■ **Work task**
What is needed is an exact copy of every record.

§

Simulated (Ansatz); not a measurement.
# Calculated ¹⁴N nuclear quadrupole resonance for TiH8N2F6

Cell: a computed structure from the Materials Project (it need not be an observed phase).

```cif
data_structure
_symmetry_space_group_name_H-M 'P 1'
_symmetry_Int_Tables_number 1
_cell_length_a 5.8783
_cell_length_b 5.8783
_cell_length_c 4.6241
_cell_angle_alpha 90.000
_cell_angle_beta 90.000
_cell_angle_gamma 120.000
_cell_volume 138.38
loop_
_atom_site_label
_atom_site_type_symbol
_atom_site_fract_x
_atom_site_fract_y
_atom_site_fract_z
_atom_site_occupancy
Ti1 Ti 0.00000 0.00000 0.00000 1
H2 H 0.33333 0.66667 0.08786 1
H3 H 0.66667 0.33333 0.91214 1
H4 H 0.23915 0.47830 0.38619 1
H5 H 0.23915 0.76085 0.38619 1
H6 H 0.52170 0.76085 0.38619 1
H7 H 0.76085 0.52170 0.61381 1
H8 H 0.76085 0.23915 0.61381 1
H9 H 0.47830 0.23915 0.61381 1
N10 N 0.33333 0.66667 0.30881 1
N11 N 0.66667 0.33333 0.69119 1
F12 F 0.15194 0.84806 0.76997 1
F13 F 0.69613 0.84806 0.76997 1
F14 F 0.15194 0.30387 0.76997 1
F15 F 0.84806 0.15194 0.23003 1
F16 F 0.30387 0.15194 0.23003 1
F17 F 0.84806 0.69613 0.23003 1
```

§

■ **Result**
Simulated (Ansatz); not a measurement.
# Calculated ¹⁴N nuclear quadrupole resonance for TiH8N2F6

Cell: a computed structure from the Materials Project (it need not be an observed phase).

```cif
data_structure
_symmetry_space_group_name_H-M 'P 1'
_symmetry_Int_Tables_number 1
_cell_length_a 5.8783
_cell_length_b 5.8783
_cell_length_c 4.6241
_cell_angle_alpha 90.000
_cell_angle_beta 90.000
_cell_angle_gamma 120.000
_cell_volume 138.38
loop_
_atom_site_label
_atom_site_type_symbol
_atom_site_fract_x
_atom_site_fract_y
_atom_site_fract_z
_atom_site_occupancy
Ti1 Ti 0.00000 0.00000 0.00000 1
H2 H 0.33333 0.66667 0.08786 1
H3 H 0.66667 0.33333 0.91214 1
H4 H 0.23915 0.47830 0.38619 1
H5 H 0.23915 0.76085 0.38619 1
H6 H 0.52170 0.76085 0.38619 1
H7 H 0.76085 0.52170 0.61381 1
H8 H 0.76085 0.23915 0.61381 1
H9 H 0.47830 0.23915 0.61381 1
N10 N 0.33333 0.66667 0.30881 1
N11 N 0.66667 0.33333 0.69119 1
F12 F 0.15194 0.84806 0.76997 1
F13 F 0.69613 0.84806 0.76997 1
F14 F 0.15194 0.30387 0.76997 1
F15 F 0.84806 0.15194 0.23003 1
F16 F 0.30387 0.15194 0.23003 1
F17 F 0.84806 0.69613 0.23003 1
```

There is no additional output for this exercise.